▶ **Input data**:
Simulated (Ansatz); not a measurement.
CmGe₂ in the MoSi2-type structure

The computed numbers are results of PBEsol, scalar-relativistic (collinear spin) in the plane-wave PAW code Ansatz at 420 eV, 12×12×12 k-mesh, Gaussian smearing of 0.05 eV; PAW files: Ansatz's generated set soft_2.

▶ **Requirement**: Retype each entry exactly, missing none.

▶ **Result**:
Simulated (Ansatz); not a measurement.
CmGe₂ in the MoSi2-type structure

The computed numbers are results of PBEsol, scalar-relativistic (collinear spin) in the plane-wave PAW code Ansatz at 420 eV, 12×12×12 k-mesh, Gaussian smearing of 0.05 eV; PAW files: Ansatz's generated set soft_2.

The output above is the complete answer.